[[ Data provided, beginning ]]
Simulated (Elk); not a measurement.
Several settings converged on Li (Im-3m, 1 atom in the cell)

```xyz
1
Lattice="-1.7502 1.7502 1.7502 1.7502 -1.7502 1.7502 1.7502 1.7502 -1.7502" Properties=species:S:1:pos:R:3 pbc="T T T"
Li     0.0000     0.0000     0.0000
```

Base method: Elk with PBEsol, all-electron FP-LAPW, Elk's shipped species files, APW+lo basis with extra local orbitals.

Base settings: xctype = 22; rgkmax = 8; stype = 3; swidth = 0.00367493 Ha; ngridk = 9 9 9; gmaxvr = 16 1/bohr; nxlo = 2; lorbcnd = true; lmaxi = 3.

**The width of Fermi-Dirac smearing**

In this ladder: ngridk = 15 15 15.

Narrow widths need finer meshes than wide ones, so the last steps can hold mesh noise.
[[ Data provided, end ]]

**Exercise**. Copy out the data above, word for word.

**Written solution**.
Simulated (Elk); not a measurement.
Several settings converged on Li (Im-3m, 1 atom in the cell)

```xyz
1
Lattice="-1.7502 1.7502 1.7502 1.7502 -1.7502 1.7502 1.7502 1.7502 -1.7502" Properties=species:S:1:pos:R:3 pbc="T T T"
Li     0.0000     0.0000     0.0000
```

Base method: Elk with PBEsol, all-electron FP-LAPW, Elk's shipped species files, APW+lo basis with extra local orbitals.

Base settings: xctype = 22; rgkmax = 8; stype = 3; swidth = 0.00367493 Ha; ngridk = 9 9 9; gmaxvr = 16 1/bohr; nxlo = 2; lorbcnd = true; lmaxi = 3.

**The width of Fermi-Dirac smearing**

In this ladder: ngridk = 15 15 15.

Narrow widths need finer meshes than wide ones, so the last steps can hold mesh noise.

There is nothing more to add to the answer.